Action item: Could the whole of the data below be written out verbatim?

===== Supplied data
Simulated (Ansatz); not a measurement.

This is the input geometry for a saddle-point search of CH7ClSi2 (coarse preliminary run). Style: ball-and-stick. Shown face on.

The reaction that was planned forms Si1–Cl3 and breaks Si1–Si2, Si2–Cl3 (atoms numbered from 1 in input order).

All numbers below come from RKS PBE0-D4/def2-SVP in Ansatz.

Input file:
==========

Task answer:
Simulated (Ansatz); not a measurement.

This is the input geometry for a saddle-point search of CH7ClSi2 (coarse preliminary run). Style: ball-and-stick. Shown face on.

The reaction that was planned forms Si1–Cl3 and breaks Si1–Si2, Si2–Cl3 (atoms numbered from 1 in input order).

All numbers below come from RKS PBE0-D4/def2-SVP in Ansatz.

Input file:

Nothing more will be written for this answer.